Produce a perfect copy of the listing, matching each line.

[Opening Study material section]
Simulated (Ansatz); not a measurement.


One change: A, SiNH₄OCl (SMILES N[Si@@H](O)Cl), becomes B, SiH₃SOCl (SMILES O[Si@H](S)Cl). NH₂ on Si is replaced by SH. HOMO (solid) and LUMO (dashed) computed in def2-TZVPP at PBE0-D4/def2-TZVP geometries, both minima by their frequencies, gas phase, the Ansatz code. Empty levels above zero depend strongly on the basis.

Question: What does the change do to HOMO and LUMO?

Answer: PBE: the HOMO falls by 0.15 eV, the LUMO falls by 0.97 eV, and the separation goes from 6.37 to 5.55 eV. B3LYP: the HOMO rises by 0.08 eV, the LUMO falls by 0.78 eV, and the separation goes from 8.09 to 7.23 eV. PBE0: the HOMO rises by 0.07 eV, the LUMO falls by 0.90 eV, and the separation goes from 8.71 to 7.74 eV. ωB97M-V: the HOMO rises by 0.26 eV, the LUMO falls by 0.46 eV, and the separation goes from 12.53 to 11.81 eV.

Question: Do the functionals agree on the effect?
[Closing Study material section]

Answer box
Simulated (Ansatz); not a measurement.


One change: A, SiNH₄OCl (SMILES N[Si@@H](O)Cl), becomes B, SiH₃SOCl (SMILES O[Si@H](S)Cl). NH₂ on Si is replaced by SH. HOMO (solid) and LUMO (dashed) computed in def2-TZVPP at PBE0-D4/def2-TZVP geometries, both minima by their frequencies, gas phase, the Ansatz code. Empty levels above zero depend strongly on the basis.

Question: What does the change do to HOMO and LUMO?

Answer: PBE: the HOMO falls by 0.15 eV, the LUMO falls by 0.97 eV, and the separation goes from 6.37 to 5.55 eV. B3LYP: the HOMO rises by 0.08 eV, the LUMO falls by 0.78 eV, and the separation goes from 8.09 to 7.23 eV. PBE0: the HOMO rises by 0.07 eV, the LUMO falls by 0.90 eV, and the separation goes from 8.71 to 7.74 eV. ωB97M-V: the HOMO rises by 0.26 eV, the LUMO falls by 0.46 eV, and the separation goes from 12.53 to 11.81 eV.

Question: Do the functionals agree on the effect?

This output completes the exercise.